• [Exercise]:
The entries need to be copied exactly.

=====
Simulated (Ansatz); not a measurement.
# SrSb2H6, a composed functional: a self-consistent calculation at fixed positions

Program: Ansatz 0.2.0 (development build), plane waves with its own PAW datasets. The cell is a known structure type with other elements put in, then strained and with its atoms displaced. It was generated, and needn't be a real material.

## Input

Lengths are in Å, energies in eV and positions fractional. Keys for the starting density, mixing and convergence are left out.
=====

• [Solution]:
Simulated (Ansatz); not a measurement.
# SrSb2H6, a composed functional: a self-consistent calculation at fixed positions

Program: Ansatz 0.2.0 (development build), plane waves with its own PAW datasets. The cell is a known structure type with other elements put in, then strained and with its atoms displaced. It was generated, and needn't be a real material.

## Input

Lengths are in Å, energies in eV and positions fractional. Keys for the starting density, mixing and convergence are left out.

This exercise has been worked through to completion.